Activity: Copy out the full set of records. Keep every word the same.

◆ ◆ ◆ ◆
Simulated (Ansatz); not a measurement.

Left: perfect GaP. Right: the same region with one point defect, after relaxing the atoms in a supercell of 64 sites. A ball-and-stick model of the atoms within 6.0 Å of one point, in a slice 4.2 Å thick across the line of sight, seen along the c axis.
◆ ◆ ◆ ◆

Your response:
Simulated (Ansatz); not a measurement.

Left: perfect GaP. Right: the same region with one point defect, after relaxing the atoms in a supercell of 64 sites. A ball-and-stick model of the atoms within 6.0 Å of one point, in a slice 4.2 Å thick across the line of sight, seen along the c axis.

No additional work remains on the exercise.